__________________________________________________

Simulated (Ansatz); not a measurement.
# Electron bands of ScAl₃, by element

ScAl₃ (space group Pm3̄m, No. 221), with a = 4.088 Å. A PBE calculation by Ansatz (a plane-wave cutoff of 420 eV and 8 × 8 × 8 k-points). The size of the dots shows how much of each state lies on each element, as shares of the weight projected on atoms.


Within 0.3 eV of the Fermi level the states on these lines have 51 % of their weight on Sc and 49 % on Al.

__________________________________________________

Retype the entries shown above. Keep every word exactly as it is.

Problem solution.
Simulated (Ansatz); not a measurement.
# Electron bands of ScAl₃, by element

ScAl₃ (space group Pm3̄m, No. 221), with a = 4.088 Å. A PBE calculation by Ansatz (a plane-wave cutoff of 420 eV and 8 × 8 × 8 k-points). The size of the dots shows how much of each state lies on each element, as shares of the weight projected on atoms.


Within 0.3 eV of the Fermi level the states on these lines have 51 % of their weight on Sc and 49 % on Al.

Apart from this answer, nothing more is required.